▸ Brief
When the line containing "Estimate Ansatz's values." is reached, include it and end there; set down verbatim every line before it, starting at the top of the records.

▸ Dataset
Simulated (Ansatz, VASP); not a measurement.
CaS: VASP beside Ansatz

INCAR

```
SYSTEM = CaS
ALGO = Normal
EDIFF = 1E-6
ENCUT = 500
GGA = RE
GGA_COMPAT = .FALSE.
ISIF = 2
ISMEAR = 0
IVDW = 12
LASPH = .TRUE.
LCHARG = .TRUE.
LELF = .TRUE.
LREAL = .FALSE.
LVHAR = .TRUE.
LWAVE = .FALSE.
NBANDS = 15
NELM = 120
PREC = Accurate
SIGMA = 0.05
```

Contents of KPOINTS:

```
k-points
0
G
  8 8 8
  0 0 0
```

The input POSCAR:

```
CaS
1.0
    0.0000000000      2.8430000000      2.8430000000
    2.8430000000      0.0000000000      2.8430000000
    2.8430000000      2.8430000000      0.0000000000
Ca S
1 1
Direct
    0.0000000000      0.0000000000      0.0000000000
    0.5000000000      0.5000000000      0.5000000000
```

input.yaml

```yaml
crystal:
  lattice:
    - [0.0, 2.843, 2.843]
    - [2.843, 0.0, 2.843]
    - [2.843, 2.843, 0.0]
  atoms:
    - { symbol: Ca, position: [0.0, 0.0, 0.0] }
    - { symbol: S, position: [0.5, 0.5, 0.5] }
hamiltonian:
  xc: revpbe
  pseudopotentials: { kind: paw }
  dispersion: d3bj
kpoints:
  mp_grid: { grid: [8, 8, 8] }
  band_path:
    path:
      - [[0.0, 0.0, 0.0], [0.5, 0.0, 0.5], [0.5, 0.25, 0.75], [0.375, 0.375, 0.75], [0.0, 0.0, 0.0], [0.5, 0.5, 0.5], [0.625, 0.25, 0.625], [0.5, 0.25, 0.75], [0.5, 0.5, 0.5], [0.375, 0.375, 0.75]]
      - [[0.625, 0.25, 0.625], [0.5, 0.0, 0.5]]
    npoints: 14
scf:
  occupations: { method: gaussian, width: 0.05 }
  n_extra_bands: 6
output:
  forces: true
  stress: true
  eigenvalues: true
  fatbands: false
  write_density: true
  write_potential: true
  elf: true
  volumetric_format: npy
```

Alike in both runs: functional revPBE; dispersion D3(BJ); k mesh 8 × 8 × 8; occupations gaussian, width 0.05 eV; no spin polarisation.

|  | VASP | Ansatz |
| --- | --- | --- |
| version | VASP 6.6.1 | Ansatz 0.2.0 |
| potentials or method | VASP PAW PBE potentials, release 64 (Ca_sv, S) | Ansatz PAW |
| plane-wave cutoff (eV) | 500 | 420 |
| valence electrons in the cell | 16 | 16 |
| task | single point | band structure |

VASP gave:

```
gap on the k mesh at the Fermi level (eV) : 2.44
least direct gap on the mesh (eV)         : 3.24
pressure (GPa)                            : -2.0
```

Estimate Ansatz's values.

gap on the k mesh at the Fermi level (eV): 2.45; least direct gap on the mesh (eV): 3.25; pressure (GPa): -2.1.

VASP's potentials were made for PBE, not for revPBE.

▸ Solution
Simulated (Ansatz, VASP); not a measurement.
CaS: VASP beside Ansatz

INCAR

```
SYSTEM = CaS
ALGO = Normal
EDIFF = 1E-6
ENCUT = 500
GGA = RE
GGA_COMPAT = .FALSE.
ISIF = 2
ISMEAR = 0
IVDW = 12
LASPH = .TRUE.
LCHARG = .TRUE.
LELF = .TRUE.
LREAL = .FALSE.
LVHAR = .TRUE.
LWAVE = .FALSE.
NBANDS = 15
NELM = 120
PREC = Accurate
SIGMA = 0.05
```

Contents of KPOINTS:

```
k-points
0
G
  8 8 8
  0 0 0
```

The input POSCAR:

```
CaS
1.0
    0.0000000000      2.8430000000      2.8430000000
    2.8430000000      0.0000000000      2.8430000000
    2.8430000000      2.8430000000      0.0000000000
Ca S
1 1
Direct
    0.0000000000      0.0000000000      0.0000000000
    0.5000000000      0.5000000000      0.5000000000
```

input.yaml

```yaml
crystal:
  lattice:
    - [0.0, 2.843, 2.843]
    - [2.843, 0.0, 2.843]
    - [2.843, 2.843, 0.0]
  atoms:
    - { symbol: Ca, position: [0.0, 0.0, 0.0] }
    - { symbol: S, position: [0.5, 0.5, 0.5] }
hamiltonian:
  xc: revpbe
  pseudopotentials: { kind: paw }
  dispersion: d3bj
kpoints:
  mp_grid: { grid: [8, 8, 8] }
  band_path:
    path:
      - [[0.0, 0.0, 0.0], [0.5, 0.0, 0.5], [0.5, 0.25, 0.75], [0.375, 0.375, 0.75], [0.0, 0.0, 0.0], [0.5, 0.5, 0.5], [0.625, 0.25, 0.625], [0.5, 0.25, 0.75], [0.5, 0.5, 0.5], [0.375, 0.375, 0.75]]
      - [[0.625, 0.25, 0.625], [0.5, 0.0, 0.5]]
    npoints: 14
scf:
  occupations: { method: gaussian, width: 0.05 }
  n_extra_bands: 6
output:
  forces: true
  stress: true
  eigenvalues: true
  fatbands: false
  write_density: true
  write_potential: true
  elf: true
  volumetric_format: npy
```

Alike in both runs: functional revPBE; dispersion D3(BJ); k mesh 8 × 8 × 8; occupations gaussian, width 0.05 eV; no spin polarisation.

|  | VASP | Ansatz |
| --- | --- | --- |
| version | VASP 6.6.1 | Ansatz 0.2.0 |
| potentials or method | VASP PAW PBE potentials, release 64 (Ca_sv, S) | Ansatz PAW |
| plane-wave cutoff (eV) | 500 | 420 |
| valence electrons in the cell | 16 | 16 |
| task | single point | band structure |

VASP gave:

```
gap on the k mesh at the Fermi level (eV) : 2.44
least direct gap on the mesh (eV)         : 3.24
pressure (GPa)                            : -2.0
```

Estimate Ansatz's values.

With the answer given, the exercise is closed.